◆ Work order:
Return only the stretch of the material below that begins with the line containing "# WC (Qusongite, P-6m2): optical" and ends with the line containing "System: WC (Qusongite, P-6m2), 1", exactly; both of those lines belong to it.

◆ Dataset records:
════════════════════

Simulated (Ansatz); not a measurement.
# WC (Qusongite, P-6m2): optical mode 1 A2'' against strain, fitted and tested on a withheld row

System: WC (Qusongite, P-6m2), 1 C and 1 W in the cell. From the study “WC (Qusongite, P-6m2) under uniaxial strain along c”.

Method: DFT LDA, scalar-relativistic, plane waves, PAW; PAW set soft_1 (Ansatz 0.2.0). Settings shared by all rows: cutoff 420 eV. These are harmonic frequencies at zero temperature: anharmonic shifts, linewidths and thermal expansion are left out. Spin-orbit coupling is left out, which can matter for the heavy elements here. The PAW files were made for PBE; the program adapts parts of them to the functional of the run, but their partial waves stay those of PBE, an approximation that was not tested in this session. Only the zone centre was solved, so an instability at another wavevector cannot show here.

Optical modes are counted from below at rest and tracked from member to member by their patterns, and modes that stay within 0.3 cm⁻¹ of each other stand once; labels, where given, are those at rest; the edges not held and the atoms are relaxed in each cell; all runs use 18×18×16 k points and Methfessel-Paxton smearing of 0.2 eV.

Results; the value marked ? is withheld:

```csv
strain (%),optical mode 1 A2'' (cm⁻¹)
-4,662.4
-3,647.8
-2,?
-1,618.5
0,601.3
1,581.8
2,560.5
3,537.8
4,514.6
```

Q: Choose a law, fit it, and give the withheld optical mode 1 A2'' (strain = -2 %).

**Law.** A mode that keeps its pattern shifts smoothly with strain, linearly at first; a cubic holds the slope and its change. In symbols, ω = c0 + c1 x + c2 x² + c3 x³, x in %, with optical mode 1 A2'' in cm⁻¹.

════════════════════

◆ Answer space:
# WC (Qusongite, P-6m2): optical mode 1 A2'' against strain, fitted and tested on a withheld row

System: WC (Qusongite, P-6m2), 1 C and 1 W in the cell. From the study “WC (Qusongite, P-6m2) under uniaxial strain along c”.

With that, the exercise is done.